Brief: Each record is to be printed again precisely as it reads.

Data provided:
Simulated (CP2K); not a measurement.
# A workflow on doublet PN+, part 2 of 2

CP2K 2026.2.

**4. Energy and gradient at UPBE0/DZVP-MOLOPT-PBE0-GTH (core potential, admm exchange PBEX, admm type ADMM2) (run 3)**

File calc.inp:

Answer box:
Simulated (CP2K); not a measurement.
# A workflow on doublet PN+, part 2 of 2

CP2K 2026.2.

**4. Energy and gradient at UPBE0/DZVP-MOLOPT-PBE0-GTH (core potential, admm exchange PBEX, admm type ADMM2) (run 3)**

File calc.inp:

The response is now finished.